Work order:
Below are the records; output them exactly from the first line through the line with "A: They agree", stopping there.

(Beginning of Supplied data)
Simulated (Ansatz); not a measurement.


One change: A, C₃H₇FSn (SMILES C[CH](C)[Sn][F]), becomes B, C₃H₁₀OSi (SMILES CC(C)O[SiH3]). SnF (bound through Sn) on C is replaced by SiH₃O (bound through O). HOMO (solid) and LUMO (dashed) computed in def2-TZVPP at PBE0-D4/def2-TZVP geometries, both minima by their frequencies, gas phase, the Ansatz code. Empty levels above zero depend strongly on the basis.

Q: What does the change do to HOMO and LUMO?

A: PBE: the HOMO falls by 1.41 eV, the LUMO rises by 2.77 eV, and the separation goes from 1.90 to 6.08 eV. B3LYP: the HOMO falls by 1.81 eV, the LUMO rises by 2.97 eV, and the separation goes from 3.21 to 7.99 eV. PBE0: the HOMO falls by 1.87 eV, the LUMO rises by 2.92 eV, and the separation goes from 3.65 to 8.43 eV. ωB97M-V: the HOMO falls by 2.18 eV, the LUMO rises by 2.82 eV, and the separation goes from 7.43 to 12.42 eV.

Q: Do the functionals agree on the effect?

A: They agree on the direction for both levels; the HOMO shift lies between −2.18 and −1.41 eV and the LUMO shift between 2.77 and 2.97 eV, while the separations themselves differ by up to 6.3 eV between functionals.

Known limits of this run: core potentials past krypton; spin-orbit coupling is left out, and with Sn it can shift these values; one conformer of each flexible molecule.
(End of Supplied data)

Task answer:
Simulated (Ansatz); not a measurement.


One change: A, C₃H₇FSn (SMILES C[CH](C)[Sn][F]), becomes B, C₃H₁₀OSi (SMILES CC(C)O[SiH3]). SnF (bound through Sn) on C is replaced by SiH₃O (bound through O). HOMO (solid) and LUMO (dashed) computed in def2-TZVPP at PBE0-D4/def2-TZVP geometries, both minima by their frequencies, gas phase, the Ansatz code. Empty levels above zero depend strongly on the basis.

Q: What does the change do to HOMO and LUMO?

A: PBE: the HOMO falls by 1.41 eV, the LUMO rises by 2.77 eV, and the separation goes from 1.90 to 6.08 eV. B3LYP: the HOMO falls by 1.81 eV, the LUMO rises by 2.97 eV, and the separation goes from 3.21 to 7.99 eV. PBE0: the HOMO falls by 1.87 eV, the LUMO rises by 2.92 eV, and the separation goes from 3.65 to 8.43 eV. ωB97M-V: the HOMO falls by 2.18 eV, the LUMO rises by 2.82 eV, and the separation goes from 7.43 to 12.42 eV.

Q: Do the functionals agree on the effect?

A: They agree on the direction for both levels; the HOMO shift lies between −2.18 and −1.41 eV and the LUMO shift between 2.77 and 2.97 eV, while the separations themselves differ by up to 6.3 eV between functionals.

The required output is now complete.